####

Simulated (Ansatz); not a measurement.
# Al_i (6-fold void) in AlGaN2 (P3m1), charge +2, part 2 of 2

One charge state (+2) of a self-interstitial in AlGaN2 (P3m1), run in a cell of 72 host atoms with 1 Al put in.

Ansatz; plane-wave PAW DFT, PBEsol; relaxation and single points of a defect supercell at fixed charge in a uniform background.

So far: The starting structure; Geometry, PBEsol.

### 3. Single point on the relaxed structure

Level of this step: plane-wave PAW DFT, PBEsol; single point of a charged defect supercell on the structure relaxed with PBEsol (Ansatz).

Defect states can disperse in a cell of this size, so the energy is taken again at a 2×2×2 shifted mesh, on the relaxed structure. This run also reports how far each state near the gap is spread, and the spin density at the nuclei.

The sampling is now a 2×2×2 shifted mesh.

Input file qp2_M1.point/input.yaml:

####

Please reproduce exactly the lines in the listing above from the one containing "# Al_i (6-fold" through the one containing "So far: The", both included, and nothing more.

RESPONSE AREA:
# Al_i (6-fold void) in AlGaN2 (P3m1), charge +2, part 2 of 2

One charge state (+2) of a self-interstitial in AlGaN2 (P3m1), run in a cell of 72 host atoms with 1 Al put in.

Ansatz; plane-wave PAW DFT, PBEsol; relaxation and single points of a defect supercell at fixed charge in a uniform background.

So far: The starting structure; Geometry, PBEsol.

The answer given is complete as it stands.